——

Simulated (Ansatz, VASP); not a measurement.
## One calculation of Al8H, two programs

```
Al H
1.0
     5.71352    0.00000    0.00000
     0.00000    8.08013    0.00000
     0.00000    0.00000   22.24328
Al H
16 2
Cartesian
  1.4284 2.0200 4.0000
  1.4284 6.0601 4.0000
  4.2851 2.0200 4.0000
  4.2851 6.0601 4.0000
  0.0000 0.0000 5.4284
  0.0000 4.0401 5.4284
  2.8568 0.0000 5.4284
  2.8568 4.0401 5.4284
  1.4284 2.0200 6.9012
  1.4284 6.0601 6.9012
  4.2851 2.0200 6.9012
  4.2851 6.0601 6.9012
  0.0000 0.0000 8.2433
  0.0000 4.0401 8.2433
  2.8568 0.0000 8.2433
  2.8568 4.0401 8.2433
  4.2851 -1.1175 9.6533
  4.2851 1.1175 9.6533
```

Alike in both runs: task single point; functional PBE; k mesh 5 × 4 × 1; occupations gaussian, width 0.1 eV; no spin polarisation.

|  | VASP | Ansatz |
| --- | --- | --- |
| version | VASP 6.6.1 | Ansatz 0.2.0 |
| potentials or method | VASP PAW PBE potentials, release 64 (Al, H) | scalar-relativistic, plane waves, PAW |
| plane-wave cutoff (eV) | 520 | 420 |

——

After reading the listing, copy all of it out exactly.

EXERCISE RESULT
Simulated (Ansatz, VASP); not a measurement.
## One calculation of Al8H, two programs

```
Al H
1.0
     5.71352    0.00000    0.00000
     0.00000    8.08013    0.00000
     0.00000    0.00000   22.24328
Al H
16 2
Cartesian
  1.4284 2.0200 4.0000
  1.4284 6.0601 4.0000
  4.2851 2.0200 4.0000
  4.2851 6.0601 4.0000
  0.0000 0.0000 5.4284
  0.0000 4.0401 5.4284
  2.8568 0.0000 5.4284
  2.8568 4.0401 5.4284
  1.4284 2.0200 6.9012
  1.4284 6.0601 6.9012
  4.2851 2.0200 6.9012
  4.2851 6.0601 6.9012
  0.0000 0.0000 8.2433
  0.0000 4.0401 8.2433
  2.8568 0.0000 8.2433
  2.8568 4.0401 8.2433
  4.2851 -1.1175 9.6533
  4.2851 1.1175 9.6533
```

Alike in both runs: task single point; functional PBE; k mesh 5 × 4 × 1; occupations gaussian, width 0.1 eV; no spin polarisation.

|  | VASP | Ansatz |
| --- | --- | --- |
| version | VASP 6.6.1 | Ansatz 0.2.0 |
| potentials or method | VASP PAW PBE potentials, release 64 (Al, H) | scalar-relativistic, plane waves, PAW |
| plane-wave cutoff (eV) | 520 | 420 |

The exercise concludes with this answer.